## Information
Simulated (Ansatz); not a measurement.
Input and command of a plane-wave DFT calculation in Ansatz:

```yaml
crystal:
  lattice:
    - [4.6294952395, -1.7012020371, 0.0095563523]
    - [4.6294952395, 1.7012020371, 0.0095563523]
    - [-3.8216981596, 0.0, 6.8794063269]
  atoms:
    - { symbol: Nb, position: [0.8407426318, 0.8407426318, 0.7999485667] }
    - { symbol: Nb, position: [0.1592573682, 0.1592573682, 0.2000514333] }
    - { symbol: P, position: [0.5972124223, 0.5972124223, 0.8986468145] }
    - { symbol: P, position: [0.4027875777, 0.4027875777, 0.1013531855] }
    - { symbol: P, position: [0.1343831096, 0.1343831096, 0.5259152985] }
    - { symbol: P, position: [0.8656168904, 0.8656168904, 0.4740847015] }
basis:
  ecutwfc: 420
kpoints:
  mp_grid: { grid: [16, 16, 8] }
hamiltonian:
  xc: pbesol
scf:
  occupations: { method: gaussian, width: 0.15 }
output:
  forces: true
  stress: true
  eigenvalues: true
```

## Requirement
Would you output the full listing exactly as given?

## Result
Simulated (Ansatz); not a measurement.
Input and command of a plane-wave DFT calculation in Ansatz:

```yaml
crystal:
  lattice:
    - [4.6294952395, -1.7012020371, 0.0095563523]
    - [4.6294952395, 1.7012020371, 0.0095563523]
    - [-3.8216981596, 0.0, 6.8794063269]
  atoms:
    - { symbol: Nb, position: [0.8407426318, 0.8407426318, 0.7999485667] }
    - { symbol: Nb, position: [0.1592573682, 0.1592573682, 0.2000514333] }
    - { symbol: P, position: [0.5972124223, 0.5972124223, 0.8986468145] }
    - { symbol: P, position: [0.4027875777, 0.4027875777, 0.1013531855] }
    - { symbol: P, position: [0.1343831096, 0.1343831096, 0.5259152985] }
    - { symbol: P, position: [0.8656168904, 0.8656168904, 0.4740847015] }
basis:
  ecutwfc: 420
kpoints:
  mp_grid: { grid: [16, 16, 8] }
hamiltonian:
  xc: pbesol
scf:
  occupations: { method: gaussian, width: 0.15 }
output:
  forces: true
  stress: true
  eigenvalues: true
```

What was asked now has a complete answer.